■ Work request
A verbatim copy of the whole listing is what is needed.

= = = =

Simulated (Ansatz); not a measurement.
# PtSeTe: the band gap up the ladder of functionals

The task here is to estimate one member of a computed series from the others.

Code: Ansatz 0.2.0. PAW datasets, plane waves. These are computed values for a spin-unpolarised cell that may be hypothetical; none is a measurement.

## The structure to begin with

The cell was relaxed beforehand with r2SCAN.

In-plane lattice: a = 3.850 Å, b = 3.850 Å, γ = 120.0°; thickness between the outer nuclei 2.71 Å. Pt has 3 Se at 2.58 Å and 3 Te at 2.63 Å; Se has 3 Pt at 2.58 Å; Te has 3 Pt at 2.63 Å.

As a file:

= = = =

■ Exercise answer
Simulated (Ansatz); not a measurement.
# PtSeTe: the band gap up the ladder of functionals

The task here is to estimate one member of a computed series from the others.

Code: Ansatz 0.2.0. PAW datasets, plane waves. These are computed values for a spin-unpolarised cell that may be hypothetical; none is a measurement.

## The structure to begin with

The cell was relaxed beforehand with r2SCAN.

In-plane lattice: a = 3.850 Å, b = 3.850 Å, γ = 120.0°; thickness between the outer nuclei 2.71 Å. Pt has 3 Se at 2.58 Å and 3 Te at 2.63 Å; Se has 3 Pt at 2.58 Å; Te has 3 Pt at 2.63 Å.

As a file:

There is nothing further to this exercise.